» Assignment
Give back exactly the first lines of the entries below, through the line with "Potentials or basis: VASP".

» Entries provided
-- Opening Marker --
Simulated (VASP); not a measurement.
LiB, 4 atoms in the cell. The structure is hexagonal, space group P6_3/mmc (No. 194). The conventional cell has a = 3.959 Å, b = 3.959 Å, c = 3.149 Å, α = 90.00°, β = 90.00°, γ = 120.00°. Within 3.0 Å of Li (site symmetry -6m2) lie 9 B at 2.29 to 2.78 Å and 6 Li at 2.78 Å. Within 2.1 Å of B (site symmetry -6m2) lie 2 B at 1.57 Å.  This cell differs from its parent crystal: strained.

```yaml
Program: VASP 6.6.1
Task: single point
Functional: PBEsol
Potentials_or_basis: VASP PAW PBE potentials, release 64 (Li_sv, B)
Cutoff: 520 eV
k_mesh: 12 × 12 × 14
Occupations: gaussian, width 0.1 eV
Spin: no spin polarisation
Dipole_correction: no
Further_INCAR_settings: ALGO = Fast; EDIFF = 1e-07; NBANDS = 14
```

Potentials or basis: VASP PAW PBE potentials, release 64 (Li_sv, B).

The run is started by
-- Closing Marker --

» Solution
Simulated (VASP); not a measurement.
LiB, 4 atoms in the cell. The structure is hexagonal, space group P6_3/mmc (No. 194). The conventional cell has a = 3.959 Å, b = 3.959 Å, c = 3.149 Å, α = 90.00°, β = 90.00°, γ = 120.00°. Within 3.0 Å of Li (site symmetry -6m2) lie 9 B at 2.29 to 2.78 Å and 6 Li at 2.78 Å. Within 2.1 Å of B (site symmetry -6m2) lie 2 B at 1.57 Å.  This cell differs from its parent crystal: strained.

```yaml
Program: VASP 6.6.1
Task: single point
Functional: PBEsol
Potentials_or_basis: VASP PAW PBE potentials, release 64 (Li_sv, B)
Cutoff: 520 eV
k_mesh: 12 × 12 × 14
Occupations: gaussian, width 0.1 eV
Spin: no spin polarisation
Dipole_correction: no
Further_INCAR_settings: ALGO = Fast; EDIFF = 1e-07; NBANDS = 14
```

Potentials or basis: VASP PAW PBE potentials, release 64 (Li_sv, B).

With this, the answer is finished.